● **Brief**:
This task calls for every entry below to be repeated exactly.

--- START ---
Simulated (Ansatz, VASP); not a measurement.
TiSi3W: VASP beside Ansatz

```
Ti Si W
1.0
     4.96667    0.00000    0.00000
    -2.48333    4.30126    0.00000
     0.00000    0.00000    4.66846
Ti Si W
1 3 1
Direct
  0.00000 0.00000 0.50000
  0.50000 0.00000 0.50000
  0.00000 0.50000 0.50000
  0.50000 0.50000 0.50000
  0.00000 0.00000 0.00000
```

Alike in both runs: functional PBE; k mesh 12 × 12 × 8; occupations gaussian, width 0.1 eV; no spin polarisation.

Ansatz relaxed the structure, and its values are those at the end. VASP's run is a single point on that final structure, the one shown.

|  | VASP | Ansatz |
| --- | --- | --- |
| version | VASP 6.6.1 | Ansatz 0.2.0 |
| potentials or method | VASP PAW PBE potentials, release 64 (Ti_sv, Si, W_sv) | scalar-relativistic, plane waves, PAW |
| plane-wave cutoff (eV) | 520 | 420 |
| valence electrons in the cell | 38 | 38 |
--- END ---

● **Solution**:
Simulated (Ansatz, VASP); not a measurement.
TiSi3W: VASP beside Ansatz

```
Ti Si W
1.0
     4.96667    0.00000    0.00000
    -2.48333    4.30126    0.00000
     0.00000    0.00000    4.66846
Ti Si W
1 3 1
Direct
  0.00000 0.00000 0.50000
  0.50000 0.00000 0.50000
  0.00000 0.50000 0.50000
  0.50000 0.50000 0.50000
  0.00000 0.00000 0.00000
```

Alike in both runs: functional PBE; k mesh 12 × 12 × 8; occupations gaussian, width 0.1 eV; no spin polarisation.

Ansatz relaxed the structure, and its values are those at the end. VASP's run is a single point on that final structure, the one shown.

|  | VASP | Ansatz |
| --- | --- | --- |
| version | VASP 6.6.1 | Ansatz 0.2.0 |
| potentials or method | VASP PAW PBE potentials, release 64 (Ti_sv, Si, W_sv) | scalar-relativistic, plane waves, PAW |
| plane-wave cutoff (eV) | 520 | 420 |
| valence electrons in the cell | 38 | 38 |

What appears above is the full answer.